- [Task item]
Repeat the listing that follows without a single change.

- [Record set]
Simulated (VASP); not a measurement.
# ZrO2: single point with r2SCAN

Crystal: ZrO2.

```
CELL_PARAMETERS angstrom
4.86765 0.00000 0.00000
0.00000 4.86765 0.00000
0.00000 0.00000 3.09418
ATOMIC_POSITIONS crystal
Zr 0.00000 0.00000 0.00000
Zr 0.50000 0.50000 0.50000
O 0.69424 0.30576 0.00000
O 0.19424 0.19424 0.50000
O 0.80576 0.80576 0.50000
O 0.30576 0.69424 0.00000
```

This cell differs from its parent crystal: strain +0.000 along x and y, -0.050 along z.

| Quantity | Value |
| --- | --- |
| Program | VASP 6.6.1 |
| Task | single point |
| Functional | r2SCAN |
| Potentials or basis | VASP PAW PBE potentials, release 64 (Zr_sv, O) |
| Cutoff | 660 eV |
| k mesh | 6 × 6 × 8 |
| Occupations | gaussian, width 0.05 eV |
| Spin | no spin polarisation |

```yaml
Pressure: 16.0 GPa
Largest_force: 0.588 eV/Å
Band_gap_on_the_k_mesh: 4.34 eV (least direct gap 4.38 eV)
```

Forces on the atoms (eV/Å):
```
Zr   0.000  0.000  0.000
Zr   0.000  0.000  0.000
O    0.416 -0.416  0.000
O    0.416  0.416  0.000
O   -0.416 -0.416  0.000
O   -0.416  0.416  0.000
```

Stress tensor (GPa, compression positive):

- [Task output]
Simulated (VASP); not a measurement.
# ZrO2: single point with r2SCAN

Crystal: ZrO2.

```
CELL_PARAMETERS angstrom
4.86765 0.00000 0.00000
0.00000 4.86765 0.00000
0.00000 0.00000 3.09418
ATOMIC_POSITIONS crystal
Zr 0.00000 0.00000 0.00000
Zr 0.50000 0.50000 0.50000
O 0.69424 0.30576 0.00000
O 0.19424 0.19424 0.50000
O 0.80576 0.80576 0.50000
O 0.30576 0.69424 0.00000
```

This cell differs from its parent crystal: strain +0.000 along x and y, -0.050 along z.

| Quantity | Value |
| --- | --- |
| Program | VASP 6.6.1 |
| Task | single point |
| Functional | r2SCAN |
| Potentials or basis | VASP PAW PBE potentials, release 64 (Zr_sv, O) |
| Cutoff | 660 eV |
| k mesh | 6 × 6 × 8 |
| Occupations | gaussian, width 0.05 eV |
| Spin | no spin polarisation |

```yaml
Pressure: 16.0 GPa
Largest_force: 0.588 eV/Å
Band_gap_on_the_k_mesh: 4.34 eV (least direct gap 4.38 eV)
```

Forces on the atoms (eV/Å):
```
Zr   0.000  0.000  0.000
Zr   0.000  0.000  0.000
O    0.416 -0.416  0.000
O    0.416  0.416  0.000
O   -0.416 -0.416  0.000
O   -0.416  0.416  0.000
```

Stress tensor (GPa, compression positive):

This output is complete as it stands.